◆ Required action ◆
Restate exactly the lines from the top of the listing below to the line containing "What dipole does"; the remaining lines are not wanted.

[Data supplied Boundary: Start]

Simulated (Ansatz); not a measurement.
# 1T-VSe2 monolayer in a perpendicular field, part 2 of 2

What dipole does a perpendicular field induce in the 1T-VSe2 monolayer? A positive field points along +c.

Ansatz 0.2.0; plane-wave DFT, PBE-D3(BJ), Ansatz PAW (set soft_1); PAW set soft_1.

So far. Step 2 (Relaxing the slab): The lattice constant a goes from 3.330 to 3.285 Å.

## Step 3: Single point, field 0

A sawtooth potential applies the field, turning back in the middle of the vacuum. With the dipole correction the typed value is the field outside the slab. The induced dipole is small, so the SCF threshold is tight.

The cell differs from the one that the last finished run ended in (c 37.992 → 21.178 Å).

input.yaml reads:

[Data supplied Boundary: End]

◆ Answer section ◆
Simulated (Ansatz); not a measurement.
# 1T-VSe2 monolayer in a perpendicular field, part 2 of 2

What dipole does a perpendicular field induce in the 1T-VSe2 monolayer? A positive field points along +c.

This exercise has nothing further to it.